Starting with the first line and ending with the one that holds "2.25, rcfact 1.05", retype the entries exactly.

* Data provided *
━━━

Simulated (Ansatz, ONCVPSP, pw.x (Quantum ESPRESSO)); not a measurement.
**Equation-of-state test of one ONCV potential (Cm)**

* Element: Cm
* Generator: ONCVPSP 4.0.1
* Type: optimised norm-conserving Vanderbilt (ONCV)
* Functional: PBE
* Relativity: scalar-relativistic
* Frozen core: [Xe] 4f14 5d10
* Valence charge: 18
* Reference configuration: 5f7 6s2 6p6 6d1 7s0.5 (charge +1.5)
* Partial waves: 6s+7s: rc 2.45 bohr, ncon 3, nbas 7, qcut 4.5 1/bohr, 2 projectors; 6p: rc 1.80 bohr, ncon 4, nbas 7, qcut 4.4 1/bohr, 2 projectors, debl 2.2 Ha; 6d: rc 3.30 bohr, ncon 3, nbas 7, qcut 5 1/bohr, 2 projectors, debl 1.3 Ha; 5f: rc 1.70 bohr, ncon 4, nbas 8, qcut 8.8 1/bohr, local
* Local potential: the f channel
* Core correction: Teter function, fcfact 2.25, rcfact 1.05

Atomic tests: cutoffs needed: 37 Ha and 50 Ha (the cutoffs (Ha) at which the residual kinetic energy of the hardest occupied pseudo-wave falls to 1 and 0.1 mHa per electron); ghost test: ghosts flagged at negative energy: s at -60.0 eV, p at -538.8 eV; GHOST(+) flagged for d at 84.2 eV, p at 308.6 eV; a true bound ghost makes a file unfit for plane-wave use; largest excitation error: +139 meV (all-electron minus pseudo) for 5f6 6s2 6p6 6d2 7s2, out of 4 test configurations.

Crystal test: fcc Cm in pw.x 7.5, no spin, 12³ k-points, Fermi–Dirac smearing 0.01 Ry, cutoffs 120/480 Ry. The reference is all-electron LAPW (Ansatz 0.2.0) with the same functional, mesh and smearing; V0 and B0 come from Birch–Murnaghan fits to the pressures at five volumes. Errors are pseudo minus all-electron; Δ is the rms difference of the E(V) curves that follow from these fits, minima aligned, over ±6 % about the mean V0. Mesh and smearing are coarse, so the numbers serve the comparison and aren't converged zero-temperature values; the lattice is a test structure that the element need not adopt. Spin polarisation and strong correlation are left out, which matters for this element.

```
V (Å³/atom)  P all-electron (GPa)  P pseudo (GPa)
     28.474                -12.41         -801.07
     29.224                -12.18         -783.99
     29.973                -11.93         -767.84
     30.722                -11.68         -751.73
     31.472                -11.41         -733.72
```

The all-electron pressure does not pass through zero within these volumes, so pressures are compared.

━━━

* Answer space *
Simulated (Ansatz, ONCVPSP, pw.x (Quantum ESPRESSO)); not a measurement.
**Equation-of-state test of one ONCV potential (Cm)**

* Element: Cm
* Generator: ONCVPSP 4.0.1
* Type: optimised norm-conserving Vanderbilt (ONCV)
* Functional: PBE
* Relativity: scalar-relativistic
* Frozen core: [Xe] 4f14 5d10
* Valence charge: 18
* Reference configuration: 5f7 6s2 6p6 6d1 7s0.5 (charge +1.5)
* Partial waves: 6s+7s: rc 2.45 bohr, ncon 3, nbas 7, qcut 4.5 1/bohr, 2 projectors; 6p: rc 1.80 bohr, ncon 4, nbas 7, qcut 4.4 1/bohr, 2 projectors, debl 2.2 Ha; 6d: rc 3.30 bohr, ncon 3, nbas 7, qcut 5 1/bohr, 2 projectors, debl 1.3 Ha; 5f: rc 1.70 bohr, ncon 4, nbas 8, qcut 8.8 1/bohr, local
* Local potential: the f channel
* Core correction: Teter function, fcfact 2.25, rcfact 1.05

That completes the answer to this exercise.